Exercise: The entries are to be given again in full. Every word must match.

Study material:
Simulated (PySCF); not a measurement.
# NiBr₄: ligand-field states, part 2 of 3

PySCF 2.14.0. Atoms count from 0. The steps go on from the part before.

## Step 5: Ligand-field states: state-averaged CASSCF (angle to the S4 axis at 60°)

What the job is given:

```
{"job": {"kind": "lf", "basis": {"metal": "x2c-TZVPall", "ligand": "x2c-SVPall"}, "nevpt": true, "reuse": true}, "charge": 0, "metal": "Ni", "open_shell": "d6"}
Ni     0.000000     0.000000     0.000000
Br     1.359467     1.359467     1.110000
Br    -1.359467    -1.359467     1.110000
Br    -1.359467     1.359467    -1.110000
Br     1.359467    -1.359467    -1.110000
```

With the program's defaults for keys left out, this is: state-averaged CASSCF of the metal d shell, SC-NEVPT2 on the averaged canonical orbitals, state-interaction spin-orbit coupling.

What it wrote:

Response area:
Simulated (PySCF); not a measurement.
# NiBr₄: ligand-field states, part 2 of 3

PySCF 2.14.0. Atoms count from 0. The steps go on from the part before.

## Step 5: Ligand-field states: state-averaged CASSCF (angle to the S4 axis at 60°)

What the job is given:

```
{"job": {"kind": "lf", "basis": {"metal": "x2c-TZVPall", "ligand": "x2c-SVPall"}, "nevpt": true, "reuse": true}, "charge": 0, "metal": "Ni", "open_shell": "d6"}
Ni     0.000000     0.000000     0.000000
Br     1.359467     1.359467     1.110000
Br    -1.359467    -1.359467     1.110000
Br    -1.359467     1.359467    -1.110000
Br     1.359467    -1.359467    -1.110000
```

With the program's defaults for keys left out, this is: state-averaged CASSCF of the metal d shell, SC-NEVPT2 on the averaged canonical orbitals, state-interaction spin-orbit coupling.

What it wrote:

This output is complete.